*Data shown:*
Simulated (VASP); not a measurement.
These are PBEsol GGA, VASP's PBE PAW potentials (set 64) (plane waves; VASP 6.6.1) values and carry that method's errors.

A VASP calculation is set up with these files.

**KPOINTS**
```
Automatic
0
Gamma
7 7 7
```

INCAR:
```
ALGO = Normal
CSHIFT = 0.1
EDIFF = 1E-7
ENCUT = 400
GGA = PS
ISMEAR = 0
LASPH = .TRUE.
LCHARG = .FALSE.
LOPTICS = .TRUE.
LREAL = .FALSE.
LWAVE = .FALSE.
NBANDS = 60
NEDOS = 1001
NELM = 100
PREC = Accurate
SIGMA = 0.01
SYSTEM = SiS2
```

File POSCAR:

*Work request:*
Repeat the records above in full, word for word.

*Exercise output:*
Simulated (VASP); not a measurement.
These are PBEsol GGA, VASP's PBE PAW potentials (set 64) (plane waves; VASP 6.6.1) values and carry that method's errors.

A VASP calculation is set up with these files.

**KPOINTS**
```
Automatic
0
Gamma
7 7 7
```

INCAR:
```
ALGO = Normal
CSHIFT = 0.1
EDIFF = 1E-7
ENCUT = 400
GGA = PS
ISMEAR = 0
LASPH = .TRUE.
LCHARG = .FALSE.
LOPTICS = .TRUE.
LREAL = .FALSE.
LWAVE = .FALSE.
NBANDS = 60
NEDOS = 1001
NELM = 100
PREC = Accurate
SIGMA = 0.01
SYSTEM = SiS2
```

File POSCAR:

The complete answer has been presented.